▶ _Source data_
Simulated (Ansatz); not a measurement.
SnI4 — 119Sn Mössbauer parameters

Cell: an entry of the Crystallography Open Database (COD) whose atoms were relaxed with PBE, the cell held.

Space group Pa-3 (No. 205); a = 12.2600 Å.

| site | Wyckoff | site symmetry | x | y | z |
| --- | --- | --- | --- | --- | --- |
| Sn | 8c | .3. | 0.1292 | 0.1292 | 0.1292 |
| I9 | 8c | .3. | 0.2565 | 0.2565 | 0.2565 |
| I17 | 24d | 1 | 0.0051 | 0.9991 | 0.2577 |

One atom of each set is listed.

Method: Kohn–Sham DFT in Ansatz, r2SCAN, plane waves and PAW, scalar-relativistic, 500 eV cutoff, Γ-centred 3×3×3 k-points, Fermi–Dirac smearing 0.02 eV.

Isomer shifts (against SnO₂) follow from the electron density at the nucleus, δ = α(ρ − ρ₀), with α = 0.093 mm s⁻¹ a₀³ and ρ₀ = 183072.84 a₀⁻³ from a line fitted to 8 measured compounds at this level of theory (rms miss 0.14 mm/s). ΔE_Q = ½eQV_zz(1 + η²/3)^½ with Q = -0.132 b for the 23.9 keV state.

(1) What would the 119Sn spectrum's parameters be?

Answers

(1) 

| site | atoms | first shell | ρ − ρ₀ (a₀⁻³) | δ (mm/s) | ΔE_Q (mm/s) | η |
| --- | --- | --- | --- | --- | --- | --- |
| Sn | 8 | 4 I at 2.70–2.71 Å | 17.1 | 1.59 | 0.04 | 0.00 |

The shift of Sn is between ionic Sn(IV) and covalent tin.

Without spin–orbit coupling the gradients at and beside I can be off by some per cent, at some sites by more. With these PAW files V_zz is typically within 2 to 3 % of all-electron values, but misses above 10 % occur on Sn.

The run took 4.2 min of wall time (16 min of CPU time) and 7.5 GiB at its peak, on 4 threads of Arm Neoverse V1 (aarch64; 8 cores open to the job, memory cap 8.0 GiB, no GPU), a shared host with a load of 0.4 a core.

▶ _Work item_
Go to the line in the material above that contains "(1) What would" and copy exactly from there through the line that contains "Without spin–orbit coupling", stopping after it.

▶ _Worked solution_
(1) What would the 119Sn spectrum's parameters be?

Answers

(1) 

| site | atoms | first shell | ρ − ρ₀ (a₀⁻³) | δ (mm/s) | ΔE_Q (mm/s) | η |
| --- | --- | --- | --- | --- | --- | --- |
| Sn | 8 | 4 I at 2.70–2.71 Å | 17.1 | 1.59 | 0.04 | 0.00 |

The shift of Sn is between ionic Sn(IV) and covalent tin.

Without spin–orbit coupling the gradients at and beside I can be off by some per cent, at some sites by more. With these PAW files V_zz is typically within 2 to 3 % of all-electron values, but misses above 10 % occur on Sn.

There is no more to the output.